* Requirement
Below are records; reproduce exactly the lines from the first through the one containing "- Free energy: -1366.9312".

* Supplied material
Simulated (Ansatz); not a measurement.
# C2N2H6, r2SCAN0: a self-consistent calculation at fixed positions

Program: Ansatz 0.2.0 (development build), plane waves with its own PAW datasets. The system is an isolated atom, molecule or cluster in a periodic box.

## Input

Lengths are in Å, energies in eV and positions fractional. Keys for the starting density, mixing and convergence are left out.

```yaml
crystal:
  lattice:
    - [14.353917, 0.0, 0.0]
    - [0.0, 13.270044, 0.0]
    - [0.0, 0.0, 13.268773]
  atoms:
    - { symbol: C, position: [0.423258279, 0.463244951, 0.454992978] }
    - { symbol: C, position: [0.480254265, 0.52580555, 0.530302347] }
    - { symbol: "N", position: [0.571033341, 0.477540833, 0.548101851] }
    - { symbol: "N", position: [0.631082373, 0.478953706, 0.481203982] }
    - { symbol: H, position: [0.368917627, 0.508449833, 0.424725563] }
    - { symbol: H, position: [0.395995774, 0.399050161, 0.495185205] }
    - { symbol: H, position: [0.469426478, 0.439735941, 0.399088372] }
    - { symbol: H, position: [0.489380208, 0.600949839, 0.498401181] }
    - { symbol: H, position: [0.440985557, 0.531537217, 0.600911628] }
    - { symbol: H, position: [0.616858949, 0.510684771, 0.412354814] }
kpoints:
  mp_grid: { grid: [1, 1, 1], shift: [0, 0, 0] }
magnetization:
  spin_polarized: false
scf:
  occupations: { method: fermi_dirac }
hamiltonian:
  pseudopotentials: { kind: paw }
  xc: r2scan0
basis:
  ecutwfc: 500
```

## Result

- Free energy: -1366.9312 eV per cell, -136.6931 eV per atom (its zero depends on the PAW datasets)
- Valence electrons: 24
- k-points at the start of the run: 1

* Exercise response
Simulated (Ansatz); not a measurement.
# C2N2H6, r2SCAN0: a self-consistent calculation at fixed positions

Program: Ansatz 0.2.0 (development build), plane waves with its own PAW datasets. The system is an isolated atom, molecule or cluster in a periodic box.

## Input

Lengths are in Å, energies in eV and positions fractional. Keys for the starting density, mixing and convergence are left out.

```yaml
crystal:
  lattice:
    - [14.353917, 0.0, 0.0]
    - [0.0, 13.270044, 0.0]
    - [0.0, 0.0, 13.268773]
  atoms:
    - { symbol: C, position: [0.423258279, 0.463244951, 0.454992978] }
    - { symbol: C, position: [0.480254265, 0.52580555, 0.530302347] }
    - { symbol: "N", position: [0.571033341, 0.477540833, 0.548101851] }
    - { symbol: "N", position: [0.631082373, 0.478953706, 0.481203982] }
    - { symbol: H, position: [0.368917627, 0.508449833, 0.424725563] }
    - { symbol: H, position: [0.395995774, 0.399050161, 0.495185205] }
    - { symbol: H, position: [0.469426478, 0.439735941, 0.399088372] }
    - { symbol: H, position: [0.489380208, 0.600949839, 0.498401181] }
    - { symbol: H, position: [0.440985557, 0.531537217, 0.600911628] }
    - { symbol: H, position: [0.616858949, 0.510684771, 0.412354814] }
kpoints:
  mp_grid: { grid: [1, 1, 1], shift: [0, 0, 0] }
magnetization:
  spin_polarized: false
scf:
  occupations: { method: fermi_dirac }
hamiltonian:
  pseudopotentials: { kind: paw }
  xc: r2scan0
basis:
  ecutwfc: 500
```

## Result

- Free energy: -1366.9312 eV per cell, -136.6931 eV per atom (its zero depends on the PAW datasets)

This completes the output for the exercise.